▶ [Assignment]:
Starting at the first line and ending at the last, output the data exactly.

▶ [Given entries]:
────────────────

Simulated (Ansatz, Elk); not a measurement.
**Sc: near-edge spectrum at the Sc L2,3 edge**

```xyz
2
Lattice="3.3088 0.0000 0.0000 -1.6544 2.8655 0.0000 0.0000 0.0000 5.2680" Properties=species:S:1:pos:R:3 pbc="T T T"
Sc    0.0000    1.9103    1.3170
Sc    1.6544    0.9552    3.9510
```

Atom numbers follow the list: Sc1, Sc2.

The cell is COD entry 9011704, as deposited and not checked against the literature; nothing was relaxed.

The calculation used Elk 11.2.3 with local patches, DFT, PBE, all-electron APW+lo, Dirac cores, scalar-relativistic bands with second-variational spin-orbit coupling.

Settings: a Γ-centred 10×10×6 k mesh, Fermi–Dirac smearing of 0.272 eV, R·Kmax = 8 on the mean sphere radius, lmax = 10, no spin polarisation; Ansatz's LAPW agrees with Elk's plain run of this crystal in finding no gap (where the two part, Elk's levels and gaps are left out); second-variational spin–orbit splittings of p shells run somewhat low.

────────────────

▶ [Answer section]:
Simulated (Ansatz, Elk); not a measurement.
**Sc: near-edge spectrum at the Sc L2,3 edge**

```xyz
2
Lattice="3.3088 0.0000 0.0000 -1.6544 2.8655 0.0000 0.0000 0.0000 5.2680" Properties=species:S:1:pos:R:3 pbc="T T T"
Sc    0.0000    1.9103    1.3170
Sc    1.6544    0.9552    3.9510
```

Atom numbers follow the list: Sc1, Sc2.

The cell is COD entry 9011704, as deposited and not checked against the literature; nothing was relaxed.

The calculation used Elk 11.2.3 with local patches, DFT, PBE, all-electron APW+lo, Dirac cores, scalar-relativistic bands with second-variational spin-orbit coupling.

Settings: a Γ-centred 10×10×6 k mesh, Fermi–Dirac smearing of 0.272 eV, R·Kmax = 8 on the mean sphere radius, lmax = 10, no spin polarisation; Ansatz's LAPW agrees with Elk's plain run of this crystal in finding no gap (where the two part, Elk's levels and gaps are left out); second-variational spin–orbit splittings of p shells run somewhat low.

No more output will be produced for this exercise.